Work request: Would you write out, word for word, each line of the records below from the top through the one holding "Describe the 3D structure."?

◇ ◇ ◇ ◇ ◇

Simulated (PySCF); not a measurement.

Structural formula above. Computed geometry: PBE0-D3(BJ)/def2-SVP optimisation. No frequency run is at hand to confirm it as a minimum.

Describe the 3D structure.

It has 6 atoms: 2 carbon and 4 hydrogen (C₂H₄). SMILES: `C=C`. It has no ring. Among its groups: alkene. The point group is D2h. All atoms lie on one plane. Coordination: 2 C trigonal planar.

◇ ◇ ◇ ◇ ◇

Worked solution:
Simulated (PySCF); not a measurement.

Structural formula above. Computed geometry: PBE0-D3(BJ)/def2-SVP optimisation. No frequency run is at hand to confirm it as a minimum.

Describe the 3D structure.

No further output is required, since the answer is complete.